Retype exactly the lines that run from the start of the data to the line holding "Q: How long", including both, and only those.

[Opening Entries shown section]
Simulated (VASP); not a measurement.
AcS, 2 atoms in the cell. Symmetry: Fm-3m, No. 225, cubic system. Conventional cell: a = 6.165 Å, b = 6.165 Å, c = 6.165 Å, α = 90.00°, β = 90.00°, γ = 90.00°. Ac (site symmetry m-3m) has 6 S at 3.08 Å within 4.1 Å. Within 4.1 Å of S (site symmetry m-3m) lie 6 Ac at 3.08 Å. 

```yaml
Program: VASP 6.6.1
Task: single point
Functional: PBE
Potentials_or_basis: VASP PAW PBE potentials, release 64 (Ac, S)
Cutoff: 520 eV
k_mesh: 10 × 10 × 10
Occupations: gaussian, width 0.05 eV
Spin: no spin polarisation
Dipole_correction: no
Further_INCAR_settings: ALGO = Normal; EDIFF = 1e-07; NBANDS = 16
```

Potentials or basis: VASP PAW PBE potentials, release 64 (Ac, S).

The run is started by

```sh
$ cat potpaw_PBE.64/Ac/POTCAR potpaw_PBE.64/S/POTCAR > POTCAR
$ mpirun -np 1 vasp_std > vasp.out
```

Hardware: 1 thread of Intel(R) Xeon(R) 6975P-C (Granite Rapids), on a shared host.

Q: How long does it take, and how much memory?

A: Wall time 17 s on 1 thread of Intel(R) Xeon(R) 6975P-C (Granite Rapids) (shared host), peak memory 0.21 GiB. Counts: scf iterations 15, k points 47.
[Closing Entries shown section]

_Answer space_:
Simulated (VASP); not a measurement.
AcS, 2 atoms in the cell. Symmetry: Fm-3m, No. 225, cubic system. Conventional cell: a = 6.165 Å, b = 6.165 Å, c = 6.165 Å, α = 90.00°, β = 90.00°, γ = 90.00°. Ac (site symmetry m-3m) has 6 S at 3.08 Å within 4.1 Å. Within 4.1 Å of S (site symmetry m-3m) lie 6 Ac at 3.08 Å. 

```yaml
Program: VASP 6.6.1
Task: single point
Functional: PBE
Potentials_or_basis: VASP PAW PBE potentials, release 64 (Ac, S)
Cutoff: 520 eV
k_mesh: 10 × 10 × 10
Occupations: gaussian, width 0.05 eV
Spin: no spin polarisation
Dipole_correction: no
Further_INCAR_settings: ALGO = Normal; EDIFF = 1e-07; NBANDS = 16
```

Potentials or basis: VASP PAW PBE potentials, release 64 (Ac, S).

The run is started by

```sh
$ cat potpaw_PBE.64/Ac/POTCAR potpaw_PBE.64/S/POTCAR > POTCAR
$ mpirun -np 1 vasp_std > vasp.out
```

Hardware: 1 thread of Intel(R) Xeon(R) 6975P-C (Granite Rapids), on a shared host.

Q: How long does it take, and how much memory?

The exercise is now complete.